Stored data section start
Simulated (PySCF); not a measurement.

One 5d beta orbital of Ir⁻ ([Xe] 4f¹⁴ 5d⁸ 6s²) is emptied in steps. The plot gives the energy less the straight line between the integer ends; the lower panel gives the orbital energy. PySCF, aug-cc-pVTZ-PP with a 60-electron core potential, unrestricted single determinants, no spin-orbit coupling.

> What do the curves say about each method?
Stored data section end

Assignment >> Each record must be repeated exactly as it is.

Your response >>
Simulated (PySCF); not a measurement.

One 5d beta orbital of Ir⁻ ([Xe] 4f¹⁴ 5d⁸ 6s²) is emptied in steps. The plot gives the energy less the straight line between the integer ends; the lower panel gives the orbital energy. PySCF, aug-cc-pVTZ-PP with a 60-electron core potential, unrestricted single determinants, no spin-orbit coupling.

> What do the curves say about each method?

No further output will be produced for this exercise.